### Action item
Reproduce the full listing without a single change.

------------------------

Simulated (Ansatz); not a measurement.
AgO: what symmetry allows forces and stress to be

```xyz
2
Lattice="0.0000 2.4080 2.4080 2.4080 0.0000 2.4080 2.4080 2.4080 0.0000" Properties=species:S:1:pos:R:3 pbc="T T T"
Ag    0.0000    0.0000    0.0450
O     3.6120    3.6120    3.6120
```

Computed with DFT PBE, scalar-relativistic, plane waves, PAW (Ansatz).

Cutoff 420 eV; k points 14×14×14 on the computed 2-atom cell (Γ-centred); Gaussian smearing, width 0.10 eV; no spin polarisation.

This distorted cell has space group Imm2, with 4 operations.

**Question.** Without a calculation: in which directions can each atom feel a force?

------------------------

### Task solution
Simulated (Ansatz); not a measurement.
AgO: what symmetry allows forces and stress to be

```xyz
2
Lattice="0.0000 2.4080 2.4080 2.4080 0.0000 2.4080 2.4080 2.4080 0.0000" Properties=species:S:1:pos:R:3 pbc="T T T"
Ag    0.0000    0.0000    0.0450
O     3.6120    3.6120    3.6120
```

Computed with DFT PBE, scalar-relativistic, plane waves, PAW (Ansatz).

Cutoff 420 eV; k points 14×14×14 on the computed 2-atom cell (Γ-centred); Gaussian smearing, width 0.10 eV; no spin polarisation.

This distorted cell has space group Imm2, with 4 operations.

**Question.** Without a calculation: in which directions can each atom feel a force?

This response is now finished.